WORK ORDER: Repeat the lines of the data exactly, from the first one through the one that contains "fit (GPa)**: 23.6".

══ EXCERPTED RECORDS ══

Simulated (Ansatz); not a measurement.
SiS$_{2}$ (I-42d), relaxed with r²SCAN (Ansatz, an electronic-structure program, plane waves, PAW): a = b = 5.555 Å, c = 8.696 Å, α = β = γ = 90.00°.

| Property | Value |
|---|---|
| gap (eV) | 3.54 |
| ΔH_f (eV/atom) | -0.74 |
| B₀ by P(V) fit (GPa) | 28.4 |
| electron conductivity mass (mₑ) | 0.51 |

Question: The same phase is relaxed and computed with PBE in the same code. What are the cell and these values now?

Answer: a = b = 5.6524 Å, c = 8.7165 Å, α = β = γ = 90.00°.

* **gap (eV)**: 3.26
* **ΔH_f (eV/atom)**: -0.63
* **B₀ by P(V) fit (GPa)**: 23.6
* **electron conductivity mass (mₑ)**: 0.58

═══

TASK SOLUTION:
Simulated (Ansatz); not a measurement.
SiS$_{2}$ (I-42d), relaxed with r²SCAN (Ansatz, an electronic-structure program, plane waves, PAW): a = b = 5.555 Å, c = 8.696 Å, α = β = γ = 90.00°.

| Property | Value |
|---|---|
| gap (eV) | 3.54 |
| ΔH_f (eV/atom) | -0.74 |
| B₀ by P(V) fit (GPa) | 28.4 |
| electron conductivity mass (mₑ) | 0.51 |

Question: The same phase is relaxed and computed with PBE in the same code. What are the cell and these values now?

Answer: a = b = 5.6524 Å, c = 8.7165 Å, α = β = γ = 90.00°.

* **gap (eV)**: 3.26
* **ΔH_f (eV/atom)**: -0.63
* **B₀ by P(V) fit (GPa)**: 23.6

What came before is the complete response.